Work item: Beginning with the very first line, please reproduce the entries exactly through the line containing "The semilocal ground".

-- Provided data follows --
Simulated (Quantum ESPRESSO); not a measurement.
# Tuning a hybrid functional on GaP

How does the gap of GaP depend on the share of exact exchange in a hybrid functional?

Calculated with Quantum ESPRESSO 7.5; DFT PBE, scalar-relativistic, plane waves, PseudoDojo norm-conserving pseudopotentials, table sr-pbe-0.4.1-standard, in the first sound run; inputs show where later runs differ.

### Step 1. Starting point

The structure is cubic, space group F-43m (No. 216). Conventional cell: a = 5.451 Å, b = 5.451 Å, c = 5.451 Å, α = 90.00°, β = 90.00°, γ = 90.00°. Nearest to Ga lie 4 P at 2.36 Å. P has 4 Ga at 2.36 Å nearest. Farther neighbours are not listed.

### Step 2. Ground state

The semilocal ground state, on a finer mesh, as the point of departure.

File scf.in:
-- Provided data concluded --

Exercise answer:
Simulated (Quantum ESPRESSO); not a measurement.
# Tuning a hybrid functional on GaP

How does the gap of GaP depend on the share of exact exchange in a hybrid functional?

Calculated with Quantum ESPRESSO 7.5; DFT PBE, scalar-relativistic, plane waves, PseudoDojo norm-conserving pseudopotentials, table sr-pbe-0.4.1-standard, in the first sound run; inputs show where later runs differ.

### Step 1. Starting point

The structure is cubic, space group F-43m (No. 216). Conventional cell: a = 5.451 Å, b = 5.451 Å, c = 5.451 Å, α = 90.00°, β = 90.00°, γ = 90.00°. Nearest to Ga lie 4 P at 2.36 Å. P has 4 Ga at 2.36 Å nearest. Farther neighbours are not listed.

### Step 2. Ground state

The semilocal ground state, on a finer mesh, as the point of departure.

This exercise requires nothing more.